§ **Assignment**:
An exact, complete copy of the entries that follow is needed.

____________________
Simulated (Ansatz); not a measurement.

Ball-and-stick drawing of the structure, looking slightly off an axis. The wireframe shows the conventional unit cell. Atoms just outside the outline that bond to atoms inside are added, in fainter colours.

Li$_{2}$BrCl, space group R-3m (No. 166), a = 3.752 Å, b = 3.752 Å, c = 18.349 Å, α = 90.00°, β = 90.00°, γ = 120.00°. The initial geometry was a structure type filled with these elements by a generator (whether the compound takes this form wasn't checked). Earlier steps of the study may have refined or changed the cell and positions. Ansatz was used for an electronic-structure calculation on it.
____________________

§ **Written reply**:
Simulated (Ansatz); not a measurement.

Ball-and-stick drawing of the structure, looking slightly off an axis. The wireframe shows the conventional unit cell. Atoms just outside the outline that bond to atoms inside are added, in fainter colours.

Li$_{2}$BrCl, space group R-3m (No. 166), a = 3.752 Å, b = 3.752 Å, c = 18.349 Å, α = 90.00°, β = 90.00°, γ = 120.00°. The initial geometry was a structure type filled with these elements by a generator (whether the compound takes this form wasn't checked). Earlier steps of the study may have refined or changed the cell and positions. Ansatz was used for an electronic-structure calculation on it.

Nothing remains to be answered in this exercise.